## [WORK INSTRUCTION]
In the listing below, find the line that contains "Two geometries of" and the line that contains "Answer: Structure B". Quote both and every line between them, exactly, and nothing more.

## [DATA SECTION]
● ● ● ● ●
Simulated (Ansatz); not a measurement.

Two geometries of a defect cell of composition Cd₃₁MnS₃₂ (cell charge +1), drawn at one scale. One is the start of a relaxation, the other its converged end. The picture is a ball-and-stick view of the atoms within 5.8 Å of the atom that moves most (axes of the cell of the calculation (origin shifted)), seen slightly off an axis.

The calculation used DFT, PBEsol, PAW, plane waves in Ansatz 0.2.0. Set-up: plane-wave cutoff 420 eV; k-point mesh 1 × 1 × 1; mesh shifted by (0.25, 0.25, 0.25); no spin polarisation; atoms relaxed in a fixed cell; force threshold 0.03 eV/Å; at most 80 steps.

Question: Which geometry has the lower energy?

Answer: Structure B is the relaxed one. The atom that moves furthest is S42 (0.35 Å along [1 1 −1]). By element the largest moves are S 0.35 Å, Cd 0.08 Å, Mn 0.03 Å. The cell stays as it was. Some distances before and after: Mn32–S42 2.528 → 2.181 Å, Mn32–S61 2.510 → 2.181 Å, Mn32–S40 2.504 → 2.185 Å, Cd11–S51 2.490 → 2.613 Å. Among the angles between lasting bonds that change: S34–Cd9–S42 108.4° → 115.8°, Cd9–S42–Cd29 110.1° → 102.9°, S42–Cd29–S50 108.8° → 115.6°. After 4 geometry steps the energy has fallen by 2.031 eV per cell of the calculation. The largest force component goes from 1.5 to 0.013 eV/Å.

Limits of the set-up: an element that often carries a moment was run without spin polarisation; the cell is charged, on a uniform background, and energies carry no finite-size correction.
● ● ● ● ●

## [ANSWER SECTION]
Two geometries of a defect cell of composition Cd₃₁MnS₃₂ (cell charge +1), drawn at one scale. One is the start of a relaxation, the other its converged end. The picture is a ball-and-stick view of the atoms within 5.8 Å of the atom that moves most (axes of the cell of the calculation (origin shifted)), seen slightly off an axis.

The calculation used DFT, PBEsol, PAW, plane waves in Ansatz 0.2.0. Set-up: plane-wave cutoff 420 eV; k-point mesh 1 × 1 × 1; mesh shifted by (0.25, 0.25, 0.25); no spin polarisation; atoms relaxed in a fixed cell; force threshold 0.03 eV/Å; at most 80 steps.

Question: Which geometry has the lower energy?

Answer: Structure B is the relaxed one. The atom that moves furthest is S42 (0.35 Å along [1 1 −1]). By element the largest moves are S 0.35 Å, Cd 0.08 Å, Mn 0.03 Å. The cell stays as it was. Some distances before and after: Mn32–S42 2.528 → 2.181 Å, Mn32–S61 2.510 → 2.181 Å, Mn32–S40 2.504 → 2.185 Å, Cd11–S51 2.490 → 2.613 Å. Among the angles between lasting bonds that change: S34–Cd9–S42 108.4° → 115.8°, Cd9–S42–Cd29 110.1° → 102.9°, S42–Cd29–S50 108.8° → 115.6°. After 4 geometry steps the energy has fallen by 2.031 eV per cell of the calculation. The largest force component goes from 1.5 to 0.013 eV/Å.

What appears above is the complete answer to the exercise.